## Given information:

═══

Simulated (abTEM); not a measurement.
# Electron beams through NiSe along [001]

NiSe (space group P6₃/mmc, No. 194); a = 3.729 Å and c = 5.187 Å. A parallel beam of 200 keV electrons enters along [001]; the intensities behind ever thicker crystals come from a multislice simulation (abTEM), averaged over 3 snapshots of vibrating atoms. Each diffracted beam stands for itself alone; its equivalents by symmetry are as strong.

═══

## Task item:
All entries are to be printed once more, exactly as given.

## Problem solution:
Simulated (abTEM); not a measurement.
# Electron beams through NiSe along [001]

NiSe (space group P6₃/mmc, No. 194); a = 3.729 Å and c = 5.187 Å. A parallel beam of 200 keV electrons enters along [001]; the intensities behind ever thicker crystals come from a multislice simulation (abTEM), averaged over 3 snapshots of vibrating atoms. Each diffracted beam stands for itself alone; its equivalents by symmetry are as strong.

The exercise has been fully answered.